——

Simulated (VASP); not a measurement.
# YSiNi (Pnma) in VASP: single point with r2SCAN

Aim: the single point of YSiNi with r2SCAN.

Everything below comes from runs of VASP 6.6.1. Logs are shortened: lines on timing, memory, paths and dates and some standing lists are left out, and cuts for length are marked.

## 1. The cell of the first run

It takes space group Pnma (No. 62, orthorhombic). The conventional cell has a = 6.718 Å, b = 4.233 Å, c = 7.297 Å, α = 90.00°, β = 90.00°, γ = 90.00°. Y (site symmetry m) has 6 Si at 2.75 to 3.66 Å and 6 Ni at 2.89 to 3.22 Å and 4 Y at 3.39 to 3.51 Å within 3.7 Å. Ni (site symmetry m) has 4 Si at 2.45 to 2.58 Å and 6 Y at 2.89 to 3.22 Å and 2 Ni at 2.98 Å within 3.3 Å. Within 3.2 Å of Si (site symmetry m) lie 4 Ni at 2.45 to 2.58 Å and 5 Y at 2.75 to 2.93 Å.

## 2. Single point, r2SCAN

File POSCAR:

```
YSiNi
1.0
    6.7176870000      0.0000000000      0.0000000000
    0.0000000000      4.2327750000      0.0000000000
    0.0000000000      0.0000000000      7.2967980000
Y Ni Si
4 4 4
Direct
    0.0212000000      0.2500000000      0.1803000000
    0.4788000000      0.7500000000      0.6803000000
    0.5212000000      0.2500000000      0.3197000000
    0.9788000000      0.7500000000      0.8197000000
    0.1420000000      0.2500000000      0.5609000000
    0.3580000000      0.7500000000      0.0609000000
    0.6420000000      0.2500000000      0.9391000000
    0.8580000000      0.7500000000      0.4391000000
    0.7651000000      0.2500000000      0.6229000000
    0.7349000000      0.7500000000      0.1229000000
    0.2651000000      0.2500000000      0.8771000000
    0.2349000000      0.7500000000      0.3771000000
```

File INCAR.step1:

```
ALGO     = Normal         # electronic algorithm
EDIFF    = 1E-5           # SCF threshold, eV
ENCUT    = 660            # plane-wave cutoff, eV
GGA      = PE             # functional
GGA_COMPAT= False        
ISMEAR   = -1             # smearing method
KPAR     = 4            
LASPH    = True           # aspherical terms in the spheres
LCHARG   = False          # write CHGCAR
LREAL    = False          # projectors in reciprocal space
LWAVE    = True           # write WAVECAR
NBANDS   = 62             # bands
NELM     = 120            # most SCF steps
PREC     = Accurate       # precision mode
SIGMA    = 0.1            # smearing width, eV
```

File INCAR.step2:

——

WORK ITEM | The required answer is the run of lines above, starting at the line with "Aim: the single point of YSiNi with r2SCAN." and ending at the line with "## 1. The cell of the first run", reproduced exactly with both ends.

RESPONSE |
Aim: the single point of YSiNi with r2SCAN.

Everything below comes from runs of VASP 6.6.1. Logs are shortened: lines on timing, memory, paths and dates and some standing lists are left out, and cuts for length are marked.

## 1. The cell of the first run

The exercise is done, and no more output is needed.